### [DATA SECTION]
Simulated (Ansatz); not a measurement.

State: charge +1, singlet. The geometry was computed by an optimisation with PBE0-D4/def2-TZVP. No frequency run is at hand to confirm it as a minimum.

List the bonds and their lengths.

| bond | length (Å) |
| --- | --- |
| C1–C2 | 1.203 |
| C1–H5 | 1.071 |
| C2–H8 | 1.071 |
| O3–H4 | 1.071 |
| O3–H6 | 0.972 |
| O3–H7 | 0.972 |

### [EXERCISE]
Please write out the whole listing exactly as given.

### [ANSWER SECTION]
Simulated (Ansatz); not a measurement.

State: charge +1, singlet. The geometry was computed by an optimisation with PBE0-D4/def2-TZVP. No frequency run is at hand to confirm it as a minimum.

List the bonds and their lengths.

| bond | length (Å) |
| --- | --- |
| C1–C2 | 1.203 |
| C1–H5 | 1.071 |
| C2–H8 | 1.071 |
| O3–H4 | 1.071 |
| O3–H6 | 0.972 |
| O3–H7 | 0.972 |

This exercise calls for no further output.